□ □ □ □
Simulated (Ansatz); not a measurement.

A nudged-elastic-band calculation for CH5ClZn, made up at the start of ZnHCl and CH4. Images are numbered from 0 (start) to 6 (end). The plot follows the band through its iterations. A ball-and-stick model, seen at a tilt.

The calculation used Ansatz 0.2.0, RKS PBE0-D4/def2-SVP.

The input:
□ □ □ □

> **Work item**
Repeat the entries exactly as they appear.

> **Reply**
Simulated (Ansatz); not a measurement.

A nudged-elastic-band calculation for CH5ClZn, made up at the start of ZnHCl and CH4. Images are numbered from 0 (start) to 6 (end). The plot follows the band through its iterations. A ball-and-stick model, seen at a tilt.

The calculation used Ansatz 0.2.0, RKS PBE0-D4/def2-SVP.

The input:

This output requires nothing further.